========

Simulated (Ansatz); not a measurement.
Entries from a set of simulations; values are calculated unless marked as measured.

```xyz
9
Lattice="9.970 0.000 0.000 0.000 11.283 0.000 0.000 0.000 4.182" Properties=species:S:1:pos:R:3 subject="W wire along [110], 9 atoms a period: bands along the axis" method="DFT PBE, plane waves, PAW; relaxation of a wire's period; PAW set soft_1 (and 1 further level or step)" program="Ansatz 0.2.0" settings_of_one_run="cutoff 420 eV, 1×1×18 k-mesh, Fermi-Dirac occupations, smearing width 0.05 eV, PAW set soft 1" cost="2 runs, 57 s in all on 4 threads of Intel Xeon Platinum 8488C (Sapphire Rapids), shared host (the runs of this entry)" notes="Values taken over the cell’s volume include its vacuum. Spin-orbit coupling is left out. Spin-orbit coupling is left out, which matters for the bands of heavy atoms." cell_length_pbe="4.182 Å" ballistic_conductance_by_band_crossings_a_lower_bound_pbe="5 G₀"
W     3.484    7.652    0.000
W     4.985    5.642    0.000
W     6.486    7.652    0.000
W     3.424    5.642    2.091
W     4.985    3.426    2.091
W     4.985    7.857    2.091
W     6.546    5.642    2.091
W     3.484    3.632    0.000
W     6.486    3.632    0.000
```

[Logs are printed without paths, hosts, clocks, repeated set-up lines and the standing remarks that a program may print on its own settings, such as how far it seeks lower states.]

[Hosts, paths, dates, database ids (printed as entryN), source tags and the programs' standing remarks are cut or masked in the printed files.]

========

§ **Brief**: Beginning with the first line of the records above, reproduce each line exactly, ending at the line that contains "[Logs are printed", and leave out everything else.

§ **Problem solution**:
Simulated (Ansatz); not a measurement.
Entries from a set of simulations; values are calculated unless marked as measured.

```xyz
9
Lattice="9.970 0.000 0.000 0.000 11.283 0.000 0.000 0.000 4.182" Properties=species:S:1:pos:R:3 subject="W wire along [110], 9 atoms a period: bands along the axis" method="DFT PBE, plane waves, PAW; relaxation of a wire's period; PAW set soft_1 (and 1 further level or step)" program="Ansatz 0.2.0" settings_of_one_run="cutoff 420 eV, 1×1×18 k-mesh, Fermi-Dirac occupations, smearing width 0.05 eV, PAW set soft 1" cost="2 runs, 57 s in all on 4 threads of Intel Xeon Platinum 8488C (Sapphire Rapids), shared host (the runs of this entry)" notes="Values taken over the cell’s volume include its vacuum. Spin-orbit coupling is left out. Spin-orbit coupling is left out, which matters for the bands of heavy atoms." cell_length_pbe="4.182 Å" ballistic_conductance_by_band_crossings_a_lower_bound_pbe="5 G₀"
W     3.484    7.652    0.000
W     4.985    5.642    0.000
W     6.486    7.652    0.000
W     3.424    5.642    2.091
W     4.985    3.426    2.091
W     4.985    7.857    2.091
W     6.546    5.642    2.091
W     3.484    3.632    0.000
W     6.486    3.632    0.000
```

[Logs are printed without paths, hosts, clocks, repeated set-up lines and the standing remarks that a program may print on its own settings, such as how far it seeks lower states.]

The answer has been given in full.